Starting at the first line of the data below, retype every line up to and including the one containing "OSZICAR of a".

DATA EXTRACTS:
++++++

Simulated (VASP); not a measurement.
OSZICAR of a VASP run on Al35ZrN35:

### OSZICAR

++++++

TASK OUTPUT:
Simulated (VASP); not a measurement.
OSZICAR of a VASP run on Al35ZrN35:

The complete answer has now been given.